Provided data:
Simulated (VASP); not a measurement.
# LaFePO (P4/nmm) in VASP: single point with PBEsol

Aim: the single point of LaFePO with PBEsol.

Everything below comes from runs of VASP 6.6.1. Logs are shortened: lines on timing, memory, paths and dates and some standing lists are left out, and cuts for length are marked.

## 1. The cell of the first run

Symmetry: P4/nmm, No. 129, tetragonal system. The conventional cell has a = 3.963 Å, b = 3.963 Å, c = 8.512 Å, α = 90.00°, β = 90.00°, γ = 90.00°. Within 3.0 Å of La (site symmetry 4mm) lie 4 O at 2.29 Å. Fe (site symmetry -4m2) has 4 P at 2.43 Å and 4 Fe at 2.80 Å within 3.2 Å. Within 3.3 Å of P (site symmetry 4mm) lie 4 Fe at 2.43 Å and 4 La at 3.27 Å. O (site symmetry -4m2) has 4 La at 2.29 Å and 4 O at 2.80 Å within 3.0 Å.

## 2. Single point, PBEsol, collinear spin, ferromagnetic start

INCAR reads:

Brief: Retype the data. Every line must match the original exactly.

Answer section:
Simulated (VASP); not a measurement.
# LaFePO (P4/nmm) in VASP: single point with PBEsol

Aim: the single point of LaFePO with PBEsol.

Everything below comes from runs of VASP 6.6.1. Logs are shortened: lines on timing, memory, paths and dates and some standing lists are left out, and cuts for length are marked.

## 1. The cell of the first run

Symmetry: P4/nmm, No. 129, tetragonal system. The conventional cell has a = 3.963 Å, b = 3.963 Å, c = 8.512 Å, α = 90.00°, β = 90.00°, γ = 90.00°. Within 3.0 Å of La (site symmetry 4mm) lie 4 O at 2.29 Å. Fe (site symmetry -4m2) has 4 P at 2.43 Å and 4 Fe at 2.80 Å within 3.2 Å. Within 3.3 Å of P (site symmetry 4mm) lie 4 Fe at 2.43 Å and 4 La at 3.27 Å. O (site symmetry -4m2) has 4 La at 2.29 Å and 4 O at 2.80 Å within 3.0 Å.

## 2. Single point, PBEsol, collinear spin, ferromagnetic start

INCAR reads:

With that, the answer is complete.